═════ Data excerpts
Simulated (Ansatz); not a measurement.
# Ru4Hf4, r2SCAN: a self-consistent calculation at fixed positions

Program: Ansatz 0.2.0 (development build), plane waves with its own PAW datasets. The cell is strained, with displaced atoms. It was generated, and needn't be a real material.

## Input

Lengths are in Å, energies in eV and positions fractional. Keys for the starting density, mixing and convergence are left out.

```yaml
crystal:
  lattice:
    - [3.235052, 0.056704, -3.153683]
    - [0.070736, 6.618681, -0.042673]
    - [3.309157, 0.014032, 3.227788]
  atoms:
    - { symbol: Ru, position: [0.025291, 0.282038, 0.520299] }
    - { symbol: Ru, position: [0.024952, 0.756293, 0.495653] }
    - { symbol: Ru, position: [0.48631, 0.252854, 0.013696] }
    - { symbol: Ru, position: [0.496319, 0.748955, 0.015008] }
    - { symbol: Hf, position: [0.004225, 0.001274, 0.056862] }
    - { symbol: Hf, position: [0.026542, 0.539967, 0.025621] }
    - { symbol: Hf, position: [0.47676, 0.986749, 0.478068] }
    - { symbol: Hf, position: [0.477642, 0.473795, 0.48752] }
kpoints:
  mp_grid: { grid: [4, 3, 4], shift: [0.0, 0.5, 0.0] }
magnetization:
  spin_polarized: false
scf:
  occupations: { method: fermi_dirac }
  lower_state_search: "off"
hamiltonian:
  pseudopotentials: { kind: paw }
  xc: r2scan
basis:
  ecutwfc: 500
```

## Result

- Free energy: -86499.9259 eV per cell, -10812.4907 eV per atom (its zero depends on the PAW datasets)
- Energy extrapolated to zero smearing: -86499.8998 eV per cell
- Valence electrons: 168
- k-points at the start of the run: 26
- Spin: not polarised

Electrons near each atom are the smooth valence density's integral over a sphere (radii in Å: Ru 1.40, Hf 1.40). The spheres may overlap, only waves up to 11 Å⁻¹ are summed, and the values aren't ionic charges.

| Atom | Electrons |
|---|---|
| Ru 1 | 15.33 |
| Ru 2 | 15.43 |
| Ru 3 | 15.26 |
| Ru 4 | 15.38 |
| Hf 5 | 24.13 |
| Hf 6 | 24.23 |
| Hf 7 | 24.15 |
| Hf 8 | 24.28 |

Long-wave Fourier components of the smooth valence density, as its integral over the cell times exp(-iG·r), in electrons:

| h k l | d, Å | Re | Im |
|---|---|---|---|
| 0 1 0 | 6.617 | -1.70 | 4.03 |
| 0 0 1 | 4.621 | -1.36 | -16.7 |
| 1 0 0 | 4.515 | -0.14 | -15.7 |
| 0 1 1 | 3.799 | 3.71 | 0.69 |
══════════

(Required action): Lines from the start of the material through the line containing "5 | 24.13 |" are wanted. Write them out exactly.

(Answer section):
Simulated (Ansatz); not a measurement.
# Ru4Hf4, r2SCAN: a self-consistent calculation at fixed positions

Program: Ansatz 0.2.0 (development build), plane waves with its own PAW datasets. The cell is strained, with displaced atoms. It was generated, and needn't be a real material.

## Input

Lengths are in Å, energies in eV and positions fractional. Keys for the starting density, mixing and convergence are left out.

```yaml
crystal:
  lattice:
    - [3.235052, 0.056704, -3.153683]
    - [0.070736, 6.618681, -0.042673]
    - [3.309157, 0.014032, 3.227788]
  atoms:
    - { symbol: Ru, position: [0.025291, 0.282038, 0.520299] }
    - { symbol: Ru, position: [0.024952, 0.756293, 0.495653] }
    - { symbol: Ru, position: [0.48631, 0.252854, 0.013696] }
    - { symbol: Ru, position: [0.496319, 0.748955, 0.015008] }
    - { symbol: Hf, position: [0.004225, 0.001274, 0.056862] }
    - { symbol: Hf, position: [0.026542, 0.539967, 0.025621] }
    - { symbol: Hf, position: [0.47676, 0.986749, 0.478068] }
    - { symbol: Hf, position: [0.477642, 0.473795, 0.48752] }
kpoints:
  mp_grid: { grid: [4, 3, 4], shift: [0.0, 0.5, 0.0] }
magnetization:
  spin_polarized: false
scf:
  occupations: { method: fermi_dirac }
  lower_state_search: "off"
hamiltonian:
  pseudopotentials: { kind: paw }
  xc: r2scan
basis:
  ecutwfc: 500
```

## Result

- Free energy: -86499.9259 eV per cell, -10812.4907 eV per atom (its zero depends on the PAW datasets)
- Energy extrapolated to zero smearing: -86499.8998 eV per cell
- Valence electrons: 168
- k-points at the start of the run: 26
- Spin: not polarised

Electrons near each atom are the smooth valence density's integral over a sphere (radii in Å: Ru 1.40, Hf 1.40). The spheres may overlap, only waves up to 11 Å⁻¹ are summed, and the values aren't ionic charges.

| Atom | Electrons |
|---|---|
| Ru 1 | 15.33 |
| Ru 2 | 15.43 |
| Ru 3 | 15.26 |
| Ru 4 | 15.38 |
| Hf 5 | 24.13 |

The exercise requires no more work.